**EXTRACTED INFORMATION**
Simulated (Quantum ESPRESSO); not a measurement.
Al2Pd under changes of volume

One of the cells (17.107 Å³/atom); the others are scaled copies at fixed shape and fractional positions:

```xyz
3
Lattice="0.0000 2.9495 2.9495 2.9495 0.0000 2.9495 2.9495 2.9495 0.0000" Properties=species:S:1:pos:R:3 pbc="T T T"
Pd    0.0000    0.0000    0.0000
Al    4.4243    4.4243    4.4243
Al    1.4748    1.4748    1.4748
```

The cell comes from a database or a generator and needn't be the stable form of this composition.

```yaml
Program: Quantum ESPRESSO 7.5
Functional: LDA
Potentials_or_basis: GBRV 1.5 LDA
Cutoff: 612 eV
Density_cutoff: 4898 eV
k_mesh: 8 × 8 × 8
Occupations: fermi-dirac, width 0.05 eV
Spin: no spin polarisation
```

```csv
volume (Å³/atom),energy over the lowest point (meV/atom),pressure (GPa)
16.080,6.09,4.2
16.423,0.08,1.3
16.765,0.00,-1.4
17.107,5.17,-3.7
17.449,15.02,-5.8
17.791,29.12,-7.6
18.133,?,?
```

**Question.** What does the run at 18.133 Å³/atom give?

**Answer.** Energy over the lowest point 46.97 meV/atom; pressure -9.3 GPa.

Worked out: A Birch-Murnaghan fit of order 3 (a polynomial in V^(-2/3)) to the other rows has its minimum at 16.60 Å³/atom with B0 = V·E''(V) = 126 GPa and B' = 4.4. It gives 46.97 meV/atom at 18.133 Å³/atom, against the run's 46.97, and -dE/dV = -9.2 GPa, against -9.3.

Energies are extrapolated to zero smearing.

**ASSIGNMENT**
Restate every line of the data word for word.

**EXERCISE SOLUTION**
Simulated (Quantum ESPRESSO); not a measurement.
Al2Pd under changes of volume

One of the cells (17.107 Å³/atom); the others are scaled copies at fixed shape and fractional positions:

```xyz
3
Lattice="0.0000 2.9495 2.9495 2.9495 0.0000 2.9495 2.9495 2.9495 0.0000" Properties=species:S:1:pos:R:3 pbc="T T T"
Pd    0.0000    0.0000    0.0000
Al    4.4243    4.4243    4.4243
Al    1.4748    1.4748    1.4748
```

The cell comes from a database or a generator and needn't be the stable form of this composition.

```yaml
Program: Quantum ESPRESSO 7.5
Functional: LDA
Potentials_or_basis: GBRV 1.5 LDA
Cutoff: 612 eV
Density_cutoff: 4898 eV
k_mesh: 8 × 8 × 8
Occupations: fermi-dirac, width 0.05 eV
Spin: no spin polarisation
```

```csv
volume (Å³/atom),energy over the lowest point (meV/atom),pressure (GPa)
16.080,6.09,4.2
16.423,0.08,1.3
16.765,0.00,-1.4
17.107,5.17,-3.7
17.449,15.02,-5.8
17.791,29.12,-7.6
18.133,?,?
```

**Question.** What does the run at 18.133 Å³/atom give?

**Answer.** Energy over the lowest point 46.97 meV/atom; pressure -9.3 GPa.

Worked out: A Birch-Murnaghan fit of order 3 (a polynomial in V^(-2/3)) to the other rows has its minimum at 16.60 Å³/atom with B0 = V·E''(V) = 126 GPa and B' = 4.4. It gives 46.97 meV/atom at 18.133 Å³/atom, against the run's 46.97, and -dE/dV = -9.2 GPa, against -9.3.

Energies are extrapolated to zero smearing.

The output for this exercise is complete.